- [DATA SECTION]
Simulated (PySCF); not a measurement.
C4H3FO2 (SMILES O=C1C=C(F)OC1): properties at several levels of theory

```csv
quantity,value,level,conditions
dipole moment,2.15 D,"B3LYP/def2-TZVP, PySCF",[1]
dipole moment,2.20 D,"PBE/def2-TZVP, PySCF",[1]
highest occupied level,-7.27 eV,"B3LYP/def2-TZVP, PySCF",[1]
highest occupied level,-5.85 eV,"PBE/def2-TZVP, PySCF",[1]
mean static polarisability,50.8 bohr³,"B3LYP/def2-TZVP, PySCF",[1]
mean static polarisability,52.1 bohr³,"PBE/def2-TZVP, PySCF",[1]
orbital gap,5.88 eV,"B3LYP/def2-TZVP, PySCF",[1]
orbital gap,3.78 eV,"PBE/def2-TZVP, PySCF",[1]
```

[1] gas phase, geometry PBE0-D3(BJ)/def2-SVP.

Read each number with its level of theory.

- [BRIEF] Set down exactly the lines above that run from the start of the listing to the line with "[1] gas phase, geometry PBE0-D3(BJ)/def2-SVP.". Leave out every later line.

- [WORKED SOLUTION]
Simulated (PySCF); not a measurement.
C4H3FO2 (SMILES O=C1C=C(F)OC1): properties at several levels of theory

```csv
quantity,value,level,conditions
dipole moment,2.15 D,"B3LYP/def2-TZVP, PySCF",[1]
dipole moment,2.20 D,"PBE/def2-TZVP, PySCF",[1]
highest occupied level,-7.27 eV,"B3LYP/def2-TZVP, PySCF",[1]
highest occupied level,-5.85 eV,"PBE/def2-TZVP, PySCF",[1]
mean static polarisability,50.8 bohr³,"B3LYP/def2-TZVP, PySCF",[1]
mean static polarisability,52.1 bohr³,"PBE/def2-TZVP, PySCF",[1]
orbital gap,5.88 eV,"B3LYP/def2-TZVP, PySCF",[1]
orbital gap,3.78 eV,"PBE/def2-TZVP, PySCF",[1]
```

[1] gas phase, geometry PBE0-D3(BJ)/def2-SVP.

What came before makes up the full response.